§ **Activity**
From the entries below, output the line with "B: rock salt" and each following line up to and including the line with "D: P-62m, a", exactly as written.

═════ Information shown

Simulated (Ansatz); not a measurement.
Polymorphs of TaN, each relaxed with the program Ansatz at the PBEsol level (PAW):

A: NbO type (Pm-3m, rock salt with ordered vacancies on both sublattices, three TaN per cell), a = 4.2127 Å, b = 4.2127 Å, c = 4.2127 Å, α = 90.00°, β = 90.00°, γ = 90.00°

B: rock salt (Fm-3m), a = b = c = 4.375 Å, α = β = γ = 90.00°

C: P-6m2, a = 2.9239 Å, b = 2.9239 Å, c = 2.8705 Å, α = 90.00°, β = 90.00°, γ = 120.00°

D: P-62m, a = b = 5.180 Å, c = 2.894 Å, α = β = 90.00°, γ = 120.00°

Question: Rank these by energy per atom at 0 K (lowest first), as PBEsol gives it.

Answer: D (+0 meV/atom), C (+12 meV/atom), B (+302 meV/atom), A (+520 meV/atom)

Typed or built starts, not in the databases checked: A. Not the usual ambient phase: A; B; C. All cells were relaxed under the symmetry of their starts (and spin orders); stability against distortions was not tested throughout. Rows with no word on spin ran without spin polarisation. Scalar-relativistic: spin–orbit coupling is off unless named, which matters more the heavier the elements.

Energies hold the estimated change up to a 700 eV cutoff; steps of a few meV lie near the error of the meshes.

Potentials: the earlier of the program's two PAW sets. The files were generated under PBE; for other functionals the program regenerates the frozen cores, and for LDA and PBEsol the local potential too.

══════════

§ **Answer section**
B: rock salt (Fm-3m), a = b = c = 4.375 Å, α = β = γ = 90.00°

C: P-6m2, a = 2.9239 Å, b = 2.9239 Å, c = 2.8705 Å, α = 90.00°, β = 90.00°, γ = 120.00°

D: P-62m, a = b = 5.180 Å, c = 2.894 Å, α = β = 90.00°, γ = 120.00°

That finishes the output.